--- AVAILABLE DATA Enclosed Below ---

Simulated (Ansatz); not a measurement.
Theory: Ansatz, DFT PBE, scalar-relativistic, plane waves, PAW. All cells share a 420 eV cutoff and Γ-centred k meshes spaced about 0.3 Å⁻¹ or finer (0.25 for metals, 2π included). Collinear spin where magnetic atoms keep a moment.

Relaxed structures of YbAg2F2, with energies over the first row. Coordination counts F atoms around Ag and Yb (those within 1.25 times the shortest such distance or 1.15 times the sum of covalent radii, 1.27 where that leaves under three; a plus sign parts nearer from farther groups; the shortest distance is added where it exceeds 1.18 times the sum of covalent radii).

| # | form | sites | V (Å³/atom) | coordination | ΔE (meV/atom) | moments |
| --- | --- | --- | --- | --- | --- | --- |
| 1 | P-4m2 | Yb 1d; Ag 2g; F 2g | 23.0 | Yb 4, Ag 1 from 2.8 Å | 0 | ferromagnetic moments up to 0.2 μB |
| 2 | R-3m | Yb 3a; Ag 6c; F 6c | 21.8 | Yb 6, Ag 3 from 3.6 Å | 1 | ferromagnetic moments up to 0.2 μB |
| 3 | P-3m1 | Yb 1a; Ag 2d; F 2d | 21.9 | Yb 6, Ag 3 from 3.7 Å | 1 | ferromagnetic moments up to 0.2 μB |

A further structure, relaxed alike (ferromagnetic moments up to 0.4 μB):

--- End of Enclosed AVAILABLE DATA ---

■ REQUIREMENT: What the task asks for is a word-for-word repeat of the lines above, from the first through the one containing "Theory: Ansatz, DFT".

■ ANSWER AREA:
Simulated (Ansatz); not a measurement.
Theory: Ansatz, DFT PBE, scalar-relativistic, plane waves, PAW. All cells share a 420 eV cutoff and Γ-centred k meshes spaced about 0.3 Å⁻¹ or finer (0.25 for metals, 2π included). Collinear spin where magnetic atoms keep a moment.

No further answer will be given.